BEGIN EXTRACTED INFORMATION
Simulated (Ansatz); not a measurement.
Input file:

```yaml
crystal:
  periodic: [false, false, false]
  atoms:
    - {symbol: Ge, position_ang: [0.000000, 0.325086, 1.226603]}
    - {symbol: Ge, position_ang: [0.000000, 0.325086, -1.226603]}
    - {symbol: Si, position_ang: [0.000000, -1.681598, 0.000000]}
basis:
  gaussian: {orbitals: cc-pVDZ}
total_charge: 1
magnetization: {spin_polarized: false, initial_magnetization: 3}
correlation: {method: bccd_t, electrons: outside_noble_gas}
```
END EXTRACTED INFORMATION

*WORK REQUEST*: Every record above must be printed again exactly.

*EXERCISE RESULT*:
Simulated (Ansatz); not a measurement.
Input file:

```yaml
crystal:
  periodic: [false, false, false]
  atoms:
    - {symbol: Ge, position_ang: [0.000000, 0.325086, 1.226603]}
    - {symbol: Ge, position_ang: [0.000000, 0.325086, -1.226603]}
    - {symbol: Si, position_ang: [0.000000, -1.681598, 0.000000]}
basis:
  gaussian: {orbitals: cc-pVDZ}
total_charge: 1
magnetization: {spin_polarized: false, initial_magnetization: 3}
correlation: {method: bccd_t, electrons: outside_noble_gas}
```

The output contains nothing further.